ASSIGNMENT: The required output is the exact run of lines below that opens at the line with "0.00 | 5.961 |" and closes at the line with "Q: Estimate the".

ENTRIES SHOWN:

═══

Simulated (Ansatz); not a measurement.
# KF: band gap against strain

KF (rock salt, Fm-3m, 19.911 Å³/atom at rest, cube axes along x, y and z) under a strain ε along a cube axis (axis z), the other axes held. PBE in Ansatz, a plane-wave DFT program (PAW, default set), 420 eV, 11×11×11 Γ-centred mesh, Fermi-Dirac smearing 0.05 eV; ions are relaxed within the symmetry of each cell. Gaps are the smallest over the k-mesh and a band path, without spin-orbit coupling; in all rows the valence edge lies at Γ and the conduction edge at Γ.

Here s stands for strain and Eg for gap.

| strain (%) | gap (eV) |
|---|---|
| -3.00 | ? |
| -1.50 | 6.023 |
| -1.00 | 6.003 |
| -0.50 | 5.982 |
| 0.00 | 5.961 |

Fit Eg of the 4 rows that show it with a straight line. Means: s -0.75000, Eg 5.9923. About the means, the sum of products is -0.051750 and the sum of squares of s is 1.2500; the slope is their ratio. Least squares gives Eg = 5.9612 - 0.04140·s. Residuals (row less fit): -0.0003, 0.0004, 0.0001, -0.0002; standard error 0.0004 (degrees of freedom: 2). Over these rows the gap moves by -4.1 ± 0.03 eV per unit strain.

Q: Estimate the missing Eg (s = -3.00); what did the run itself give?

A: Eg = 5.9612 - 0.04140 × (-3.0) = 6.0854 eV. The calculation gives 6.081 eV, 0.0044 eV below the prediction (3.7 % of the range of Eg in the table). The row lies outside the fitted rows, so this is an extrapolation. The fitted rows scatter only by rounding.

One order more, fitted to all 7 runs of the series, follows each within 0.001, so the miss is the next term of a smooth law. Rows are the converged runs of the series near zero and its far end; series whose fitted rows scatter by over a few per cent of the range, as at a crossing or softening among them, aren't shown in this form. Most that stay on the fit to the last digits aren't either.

═══

WRITTEN ANSWER:
| 0.00 | 5.961 |

Fit Eg of the 4 rows that show it with a straight line. Means: s -0.75000, Eg 5.9923. About the means, the sum of products is -0.051750 and the sum of squares of s is 1.2500; the slope is their ratio. Least squares gives Eg = 5.9612 - 0.04140·s. Residuals (row less fit): -0.0003, 0.0004, 0.0001, -0.0002; standard error 0.0004 (degrees of freedom: 2). Over these rows the gap moves by -4.1 ± 0.03 eV per unit strain.

Q: Estimate the missing Eg (s = -3.00); what did the run itself give?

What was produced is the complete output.